BEGIN LISTED RECORDS
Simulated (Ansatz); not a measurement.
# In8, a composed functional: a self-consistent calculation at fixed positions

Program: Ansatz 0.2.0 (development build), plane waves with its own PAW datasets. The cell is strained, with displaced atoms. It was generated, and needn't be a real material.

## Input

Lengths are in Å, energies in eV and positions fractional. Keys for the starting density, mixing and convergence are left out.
END LISTED RECORDS

▶ **WORK REQUEST**
Output every record verbatim.

▶ **EXERCISE SOLUTION**
Simulated (Ansatz); not a measurement.
# In8, a composed functional: a self-consistent calculation at fixed positions

Program: Ansatz 0.2.0 (development build), plane waves with its own PAW datasets. The cell is strained, with displaced atoms. It was generated, and needn't be a real material.

## Input

Lengths are in Å, energies in eV and positions fractional. Keys for the starting density, mixing and convergence are left out.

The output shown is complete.